[Work order]:
Print the data that follows exactly, leaving nothing out.

Start of Entries provided

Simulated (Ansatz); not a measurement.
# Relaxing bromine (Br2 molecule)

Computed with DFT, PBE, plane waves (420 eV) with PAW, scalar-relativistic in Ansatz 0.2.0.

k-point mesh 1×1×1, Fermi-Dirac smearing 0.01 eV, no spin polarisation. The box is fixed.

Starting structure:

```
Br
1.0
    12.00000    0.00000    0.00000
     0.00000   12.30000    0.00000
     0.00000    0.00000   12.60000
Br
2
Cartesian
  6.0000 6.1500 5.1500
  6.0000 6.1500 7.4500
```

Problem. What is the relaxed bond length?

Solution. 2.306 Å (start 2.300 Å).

End of Entries provided

[Problem solution]:
Simulated (Ansatz); not a measurement.
# Relaxing bromine (Br2 molecule)

Computed with DFT, PBE, plane waves (420 eV) with PAW, scalar-relativistic in Ansatz 0.2.0.

k-point mesh 1×1×1, Fermi-Dirac smearing 0.01 eV, no spin polarisation. The box is fixed.

Starting structure:

```
Br
1.0
    12.00000    0.00000    0.00000
     0.00000   12.30000    0.00000
     0.00000    0.00000   12.60000
Br
2
Cartesian
  6.0000 6.1500 5.1500
  6.0000 6.1500 7.4500
```

Problem. What is the relaxed bond length?

Solution. 2.306 Å (start 2.300 Å).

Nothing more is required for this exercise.